» **Task item**
Could you reproduce, from the records below, everything from the line with "Give the isotropic" down to the line with "O2 | 295.2 |", keeping both of those lines and changing nothing?

» **Extracted material**
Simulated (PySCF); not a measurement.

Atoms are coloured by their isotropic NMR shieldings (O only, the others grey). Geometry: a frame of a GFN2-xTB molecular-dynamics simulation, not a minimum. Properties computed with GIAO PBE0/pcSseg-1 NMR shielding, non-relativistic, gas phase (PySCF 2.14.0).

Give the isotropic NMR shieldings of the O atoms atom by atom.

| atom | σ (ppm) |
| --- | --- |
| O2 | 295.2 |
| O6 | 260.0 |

» **Task response**
Give the isotropic NMR shieldings of the O atoms atom by atom.

| atom | σ (ppm) |
| --- | --- |
| O2 | 295.2 |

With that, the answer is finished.